**WORK TASK:**
Please output the entries below without altering a single character.

**SUPPLIED RECORDS:**

+++++

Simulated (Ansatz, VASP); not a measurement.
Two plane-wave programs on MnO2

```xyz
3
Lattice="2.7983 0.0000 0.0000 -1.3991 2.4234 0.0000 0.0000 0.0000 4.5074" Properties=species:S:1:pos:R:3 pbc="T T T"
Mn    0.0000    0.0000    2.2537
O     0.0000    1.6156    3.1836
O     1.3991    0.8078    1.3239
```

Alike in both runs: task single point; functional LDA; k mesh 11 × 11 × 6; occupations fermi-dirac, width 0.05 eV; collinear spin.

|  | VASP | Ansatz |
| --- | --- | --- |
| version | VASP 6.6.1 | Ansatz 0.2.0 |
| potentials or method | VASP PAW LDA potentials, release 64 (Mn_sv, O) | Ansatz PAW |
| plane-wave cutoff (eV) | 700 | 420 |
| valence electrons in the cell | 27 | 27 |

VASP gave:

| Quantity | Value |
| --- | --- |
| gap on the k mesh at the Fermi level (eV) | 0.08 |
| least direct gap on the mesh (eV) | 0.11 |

+++++

**EXPECTED ANSWER:**
Simulated (Ansatz, VASP); not a measurement.
Two plane-wave programs on MnO2

```xyz
3
Lattice="2.7983 0.0000 0.0000 -1.3991 2.4234 0.0000 0.0000 0.0000 4.5074" Properties=species:S:1:pos:R:3 pbc="T T T"
Mn    0.0000    0.0000    2.2537
O     0.0000    1.6156    3.1836
O     1.3991    0.8078    1.3239
```

Alike in both runs: task single point; functional LDA; k mesh 11 × 11 × 6; occupations fermi-dirac, width 0.05 eV; collinear spin.

|  | VASP | Ansatz |
| --- | --- | --- |
| version | VASP 6.6.1 | Ansatz 0.2.0 |
| potentials or method | VASP PAW LDA potentials, release 64 (Mn_sv, O) | Ansatz PAW |
| plane-wave cutoff (eV) | 700 | 420 |
| valence electrons in the cell | 27 | 27 |

VASP gave:

| Quantity | Value |
| --- | --- |
| gap on the k mesh at the Fermi level (eV) | 0.08 |
| least direct gap on the mesh (eV) | 0.11 |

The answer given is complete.